-- INFORMATION GIVEN --
┌──
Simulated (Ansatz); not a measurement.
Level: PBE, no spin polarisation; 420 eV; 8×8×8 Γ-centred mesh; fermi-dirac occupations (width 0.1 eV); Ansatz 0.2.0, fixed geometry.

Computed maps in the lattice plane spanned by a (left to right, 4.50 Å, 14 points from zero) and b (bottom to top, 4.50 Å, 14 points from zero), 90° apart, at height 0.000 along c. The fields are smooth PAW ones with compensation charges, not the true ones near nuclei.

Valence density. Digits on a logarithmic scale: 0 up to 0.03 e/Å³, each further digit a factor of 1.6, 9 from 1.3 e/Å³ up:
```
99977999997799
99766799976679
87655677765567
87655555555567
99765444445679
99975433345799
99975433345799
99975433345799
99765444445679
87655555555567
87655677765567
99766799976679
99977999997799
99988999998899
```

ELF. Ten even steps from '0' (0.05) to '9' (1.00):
└──

-- REQUIRED ACTION --
Exactly as written, set down all of the material.

-- ANSWER BOX --
Simulated (Ansatz); not a measurement.
Level: PBE, no spin polarisation; 420 eV; 8×8×8 Γ-centred mesh; fermi-dirac occupations (width 0.1 eV); Ansatz 0.2.0, fixed geometry.

Computed maps in the lattice plane spanned by a (left to right, 4.50 Å, 14 points from zero) and b (bottom to top, 4.50 Å, 14 points from zero), 90° apart, at height 0.000 along c. The fields are smooth PAW ones with compensation charges, not the true ones near nuclei.

Valence density. Digits on a logarithmic scale: 0 up to 0.03 e/Å³, each further digit a factor of 1.6, 9 from 1.3 e/Å³ up:
```
99977999997799
99766799976679
87655677765567
87655555555567
99765444445679
99975433345799
99975433345799
99975433345799
99765444445679
87655555555567
87655677765567
99766799976679
99977999997799
99988999998899
```

ELF. Ten even steps from '0' (0.05) to '9' (1.00):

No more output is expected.